Below are entries. Reproduce exactly the lines between the line holding "In which forms is C present?" and the line holding "HCO3- 87 %, MgCO3", inclusive, and only those.

►

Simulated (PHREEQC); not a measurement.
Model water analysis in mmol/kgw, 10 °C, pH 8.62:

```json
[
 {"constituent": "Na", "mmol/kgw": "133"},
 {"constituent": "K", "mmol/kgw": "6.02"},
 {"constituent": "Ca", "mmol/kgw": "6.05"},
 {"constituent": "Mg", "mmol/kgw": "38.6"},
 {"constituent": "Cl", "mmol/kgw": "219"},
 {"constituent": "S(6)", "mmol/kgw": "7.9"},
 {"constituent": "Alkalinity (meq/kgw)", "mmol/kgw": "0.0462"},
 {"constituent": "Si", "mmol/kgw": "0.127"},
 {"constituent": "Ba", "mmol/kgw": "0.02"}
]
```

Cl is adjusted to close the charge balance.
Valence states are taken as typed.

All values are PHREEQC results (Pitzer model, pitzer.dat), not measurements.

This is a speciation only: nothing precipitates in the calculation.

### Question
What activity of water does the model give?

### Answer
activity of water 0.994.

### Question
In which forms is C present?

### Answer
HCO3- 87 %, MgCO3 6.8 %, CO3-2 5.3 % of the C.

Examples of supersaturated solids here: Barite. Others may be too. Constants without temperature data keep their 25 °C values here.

◄

> **Task answer**:
In which forms is C present?

### Answer
HCO3- 87 %, MgCO3 6.8 %, CO3-2 5.3 % of the C.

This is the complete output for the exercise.